### Data listing
>>>>
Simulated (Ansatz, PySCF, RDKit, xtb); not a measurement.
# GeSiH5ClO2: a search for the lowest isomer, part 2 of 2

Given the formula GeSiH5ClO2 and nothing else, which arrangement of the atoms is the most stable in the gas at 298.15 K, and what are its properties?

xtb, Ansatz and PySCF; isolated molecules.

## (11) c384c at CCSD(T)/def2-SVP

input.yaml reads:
<<<<

### Assigned task
Up to and including the line with "## (11) c384c at CCSD(T)/def2-SVP", transcribe the entries above exactly, starting from their first line.

### Expected answer
Simulated (Ansatz, PySCF, RDKit, xtb); not a measurement.
# GeSiH5ClO2: a search for the lowest isomer, part 2 of 2

Given the formula GeSiH5ClO2 and nothing else, which arrangement of the atoms is the most stable in the gas at 298.15 K, and what are its properties?

xtb, Ansatz and PySCF; isolated molecules.

## (11) c384c at CCSD(T)/def2-SVP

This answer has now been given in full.